Work order: From the first line through the line containing "A: Over 3 steps", transcribe the records exactly and include no other lines.

Extracted data:
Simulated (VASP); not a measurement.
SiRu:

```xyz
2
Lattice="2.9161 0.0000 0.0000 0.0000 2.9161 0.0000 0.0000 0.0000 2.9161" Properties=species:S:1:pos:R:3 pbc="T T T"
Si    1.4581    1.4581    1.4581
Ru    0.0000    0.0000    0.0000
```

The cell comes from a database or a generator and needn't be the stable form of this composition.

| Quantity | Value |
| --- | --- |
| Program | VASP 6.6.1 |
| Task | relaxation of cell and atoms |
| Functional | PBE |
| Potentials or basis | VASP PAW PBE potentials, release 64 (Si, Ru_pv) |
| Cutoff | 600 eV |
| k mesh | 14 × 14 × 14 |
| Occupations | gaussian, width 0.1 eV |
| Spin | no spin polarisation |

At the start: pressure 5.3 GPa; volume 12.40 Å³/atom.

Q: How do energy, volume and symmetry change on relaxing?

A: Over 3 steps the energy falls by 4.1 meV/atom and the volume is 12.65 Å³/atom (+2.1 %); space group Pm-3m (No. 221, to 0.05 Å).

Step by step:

Response box:
Simulated (VASP); not a measurement.
SiRu:

```xyz
2
Lattice="2.9161 0.0000 0.0000 0.0000 2.9161 0.0000 0.0000 0.0000 2.9161" Properties=species:S:1:pos:R:3 pbc="T T T"
Si    1.4581    1.4581    1.4581
Ru    0.0000    0.0000    0.0000
```

The cell comes from a database or a generator and needn't be the stable form of this composition.

| Quantity | Value |
| --- | --- |
| Program | VASP 6.6.1 |
| Task | relaxation of cell and atoms |
| Functional | PBE |
| Potentials or basis | VASP PAW PBE potentials, release 64 (Si, Ru_pv) |
| Cutoff | 600 eV |
| k mesh | 14 × 14 × 14 |
| Occupations | gaussian, width 0.1 eV |
| Spin | no spin polarisation |

At the start: pressure 5.3 GPa; volume 12.40 Å³/atom.

Q: How do energy, volume and symmetry change on relaxing?

A: Over 3 steps the energy falls by 4.1 meV/atom and the volume is 12.65 Å³/atom (+2.1 %); space group Pm-3m (No. 221, to 0.05 Å).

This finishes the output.